Information supplied
===============

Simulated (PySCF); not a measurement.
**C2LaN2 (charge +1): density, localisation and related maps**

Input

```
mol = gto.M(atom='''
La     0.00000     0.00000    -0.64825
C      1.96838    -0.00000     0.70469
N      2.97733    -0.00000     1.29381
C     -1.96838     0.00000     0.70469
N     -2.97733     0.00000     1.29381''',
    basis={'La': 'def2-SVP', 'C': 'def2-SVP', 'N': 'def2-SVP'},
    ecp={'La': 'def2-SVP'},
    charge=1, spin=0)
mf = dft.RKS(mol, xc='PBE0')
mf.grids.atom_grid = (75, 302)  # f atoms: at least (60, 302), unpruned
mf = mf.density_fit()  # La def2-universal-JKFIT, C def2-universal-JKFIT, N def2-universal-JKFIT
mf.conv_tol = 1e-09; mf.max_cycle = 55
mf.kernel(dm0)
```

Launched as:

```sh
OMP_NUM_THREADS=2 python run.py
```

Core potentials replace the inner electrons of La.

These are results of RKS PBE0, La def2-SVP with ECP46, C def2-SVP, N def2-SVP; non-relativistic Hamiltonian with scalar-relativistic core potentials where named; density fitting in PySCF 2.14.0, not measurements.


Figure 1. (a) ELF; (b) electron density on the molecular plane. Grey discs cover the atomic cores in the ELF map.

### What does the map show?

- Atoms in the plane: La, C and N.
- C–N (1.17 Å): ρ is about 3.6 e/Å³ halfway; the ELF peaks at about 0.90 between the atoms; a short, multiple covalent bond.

===============

Work request
An exact copy of the data is needed, running from its first line through the line that holds "Core potentials replace", and nothing beyond that.

Answer space
Simulated (PySCF); not a measurement.
**C2LaN2 (charge +1): density, localisation and related maps**

Input

```
mol = gto.M(atom='''
La     0.00000     0.00000    -0.64825
C      1.96838    -0.00000     0.70469
N      2.97733    -0.00000     1.29381
C     -1.96838     0.00000     0.70469
N     -2.97733     0.00000     1.29381''',
    basis={'La': 'def2-SVP', 'C': 'def2-SVP', 'N': 'def2-SVP'},
    ecp={'La': 'def2-SVP'},
    charge=1, spin=0)
mf = dft.RKS(mol, xc='PBE0')
mf.grids.atom_grid = (75, 302)  # f atoms: at least (60, 302), unpruned
mf = mf.density_fit()  # La def2-universal-JKFIT, C def2-universal-JKFIT, N def2-universal-JKFIT
mf.conv_tol = 1e-09; mf.max_cycle = 55
mf.kernel(dm0)
```

Launched as:

```sh
OMP_NUM_THREADS=2 python run.py
```

Core potentials replace the inner electrons of La.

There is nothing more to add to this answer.